• [DATASET CONTENT]:
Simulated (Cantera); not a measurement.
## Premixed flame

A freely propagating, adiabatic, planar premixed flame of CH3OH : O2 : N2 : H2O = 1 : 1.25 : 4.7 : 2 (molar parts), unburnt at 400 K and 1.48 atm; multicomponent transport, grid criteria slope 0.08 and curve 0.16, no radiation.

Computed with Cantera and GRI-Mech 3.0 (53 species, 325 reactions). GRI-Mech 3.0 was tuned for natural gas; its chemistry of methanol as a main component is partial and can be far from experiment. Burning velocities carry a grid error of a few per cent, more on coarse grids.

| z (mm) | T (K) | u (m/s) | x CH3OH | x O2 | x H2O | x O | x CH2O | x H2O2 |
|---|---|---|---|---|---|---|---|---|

• [ASSIGNMENT]: Your answer must be the complete listing, reproduced exactly.

• [EXERCISE SOLUTION]:
Simulated (Cantera); not a measurement.
## Premixed flame

A freely propagating, adiabatic, planar premixed flame of CH3OH : O2 : N2 : H2O = 1 : 1.25 : 4.7 : 2 (molar parts), unburnt at 400 K and 1.48 atm; multicomponent transport, grid criteria slope 0.08 and curve 0.16, no radiation.

Computed with Cantera and GRI-Mech 3.0 (53 species, 325 reactions). GRI-Mech 3.0 was tuned for natural gas; its chemistry of methanol as a main component is partial and can be far from experiment. Burning velocities carry a grid error of a few per cent, more on coarse grids.

| z (mm) | T (K) | u (m/s) | x CH3OH | x O2 | x H2O | x O | x CH2O | x H2O2 |
|---|---|---|---|---|---|---|---|---|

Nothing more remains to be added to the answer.